> **WORK ORDER**: Transcribe the data exactly, stopping after the "### Step 1. Starting point" line.

> **PROVIDED DATA**:

::::

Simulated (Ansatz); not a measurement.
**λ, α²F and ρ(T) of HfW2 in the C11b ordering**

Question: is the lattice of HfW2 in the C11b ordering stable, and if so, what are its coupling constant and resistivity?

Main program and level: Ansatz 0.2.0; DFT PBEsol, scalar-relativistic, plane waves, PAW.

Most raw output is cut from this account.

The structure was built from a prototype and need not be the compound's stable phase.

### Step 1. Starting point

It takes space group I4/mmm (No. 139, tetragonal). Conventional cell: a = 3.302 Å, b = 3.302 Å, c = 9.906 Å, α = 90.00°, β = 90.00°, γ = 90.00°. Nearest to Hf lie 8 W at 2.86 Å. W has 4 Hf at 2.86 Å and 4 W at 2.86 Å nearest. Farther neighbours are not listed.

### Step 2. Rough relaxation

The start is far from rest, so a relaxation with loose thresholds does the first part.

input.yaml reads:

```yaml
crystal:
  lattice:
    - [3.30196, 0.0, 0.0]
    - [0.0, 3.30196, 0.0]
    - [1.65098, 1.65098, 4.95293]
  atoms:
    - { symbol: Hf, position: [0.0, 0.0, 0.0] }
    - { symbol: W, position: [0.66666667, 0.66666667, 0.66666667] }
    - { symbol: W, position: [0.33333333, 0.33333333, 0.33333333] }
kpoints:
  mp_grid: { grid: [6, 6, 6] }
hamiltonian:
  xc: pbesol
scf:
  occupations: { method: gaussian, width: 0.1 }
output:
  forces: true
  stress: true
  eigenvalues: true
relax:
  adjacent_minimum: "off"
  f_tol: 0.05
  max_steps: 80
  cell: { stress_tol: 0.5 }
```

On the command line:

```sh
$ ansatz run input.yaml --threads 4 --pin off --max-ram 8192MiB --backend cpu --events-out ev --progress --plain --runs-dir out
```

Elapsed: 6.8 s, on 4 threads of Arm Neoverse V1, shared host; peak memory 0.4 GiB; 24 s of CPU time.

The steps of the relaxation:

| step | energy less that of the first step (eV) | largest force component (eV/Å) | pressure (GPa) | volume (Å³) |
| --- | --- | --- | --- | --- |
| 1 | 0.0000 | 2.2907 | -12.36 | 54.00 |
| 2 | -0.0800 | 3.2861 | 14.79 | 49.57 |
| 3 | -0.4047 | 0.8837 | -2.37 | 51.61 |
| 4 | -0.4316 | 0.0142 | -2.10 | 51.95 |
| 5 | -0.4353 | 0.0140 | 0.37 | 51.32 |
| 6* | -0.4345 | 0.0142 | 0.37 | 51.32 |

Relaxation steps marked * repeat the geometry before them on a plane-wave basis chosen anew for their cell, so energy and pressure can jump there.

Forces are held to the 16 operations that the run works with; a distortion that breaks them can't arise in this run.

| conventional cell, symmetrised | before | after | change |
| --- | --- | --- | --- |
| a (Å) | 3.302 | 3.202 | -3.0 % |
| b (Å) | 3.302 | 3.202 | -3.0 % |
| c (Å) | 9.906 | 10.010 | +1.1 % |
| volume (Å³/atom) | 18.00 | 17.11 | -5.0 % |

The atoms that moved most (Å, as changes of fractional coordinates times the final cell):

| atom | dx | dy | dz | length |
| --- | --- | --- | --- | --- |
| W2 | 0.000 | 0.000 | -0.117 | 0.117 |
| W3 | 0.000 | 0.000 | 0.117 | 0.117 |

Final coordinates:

::::

> **SOLUTION**:
Simulated (Ansatz); not a measurement.
**λ, α²F and ρ(T) of HfW2 in the C11b ordering**

Question: is the lattice of HfW2 in the C11b ordering stable, and if so, what are its coupling constant and resistivity?

Main program and level: Ansatz 0.2.0; DFT PBEsol, scalar-relativistic, plane waves, PAW.

Most raw output is cut from this account.

The structure was built from a prototype and need not be the compound's stable phase.

### Step 1. Starting point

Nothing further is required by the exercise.